> **Entries shown**:
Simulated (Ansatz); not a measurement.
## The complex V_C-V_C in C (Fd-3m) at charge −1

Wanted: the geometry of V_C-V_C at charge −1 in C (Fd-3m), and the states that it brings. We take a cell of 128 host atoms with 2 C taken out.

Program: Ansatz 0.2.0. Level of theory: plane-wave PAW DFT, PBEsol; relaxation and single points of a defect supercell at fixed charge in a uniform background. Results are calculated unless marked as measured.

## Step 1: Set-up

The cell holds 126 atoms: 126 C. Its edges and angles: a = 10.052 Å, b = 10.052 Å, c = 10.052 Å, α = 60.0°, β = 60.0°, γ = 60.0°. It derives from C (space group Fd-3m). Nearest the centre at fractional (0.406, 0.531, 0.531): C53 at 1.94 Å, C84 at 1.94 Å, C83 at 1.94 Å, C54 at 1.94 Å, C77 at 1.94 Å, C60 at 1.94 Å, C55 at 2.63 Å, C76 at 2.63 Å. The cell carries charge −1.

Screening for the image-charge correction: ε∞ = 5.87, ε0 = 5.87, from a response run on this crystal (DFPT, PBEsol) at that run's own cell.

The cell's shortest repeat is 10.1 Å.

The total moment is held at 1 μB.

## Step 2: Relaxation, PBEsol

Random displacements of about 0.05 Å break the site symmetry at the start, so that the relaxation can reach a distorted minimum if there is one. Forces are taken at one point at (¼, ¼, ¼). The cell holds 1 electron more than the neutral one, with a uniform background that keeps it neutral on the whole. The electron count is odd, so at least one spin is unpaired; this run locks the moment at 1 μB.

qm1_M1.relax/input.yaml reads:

> **Work instruction**: Within the material above, copy exactly the lines from the line that holds "Wanted: the geometry" up to and including the line that holds "Random displacements of".

> **Exercise response**:
Wanted: the geometry of V_C-V_C at charge −1 in C (Fd-3m), and the states that it brings. We take a cell of 128 host atoms with 2 C taken out.

Program: Ansatz 0.2.0. Level of theory: plane-wave PAW DFT, PBEsol; relaxation and single points of a defect supercell at fixed charge in a uniform background. Results are calculated unless marked as measured.

## Step 1: Set-up

The cell holds 126 atoms: 126 C. Its edges and angles: a = 10.052 Å, b = 10.052 Å, c = 10.052 Å, α = 60.0°, β = 60.0°, γ = 60.0°. It derives from C (space group Fd-3m). Nearest the centre at fractional (0.406, 0.531, 0.531): C53 at 1.94 Å, C84 at 1.94 Å, C83 at 1.94 Å, C54 at 1.94 Å, C77 at 1.94 Å, C60 at 1.94 Å, C55 at 2.63 Å, C76 at 2.63 Å. The cell carries charge −1.

Screening for the image-charge correction: ε∞ = 5.87, ε0 = 5.87, from a response run on this crystal (DFPT, PBEsol) at that run's own cell.

The cell's shortest repeat is 10.1 Å.

The total moment is held at 1 μB.

## Step 2: Relaxation, PBEsol

Random displacements of about 0.05 Å break the site symmetry at the start, so that the relaxation can reach a distorted minimum if there is one. Forces are taken at one point at (¼, ¼, ¼). The cell holds 1 electron more than the neutral one, with a uniform background that keeps it neutral on the whole. The electron count is odd, so at least one spin is unpaired; this run locks the moment at 1 μB.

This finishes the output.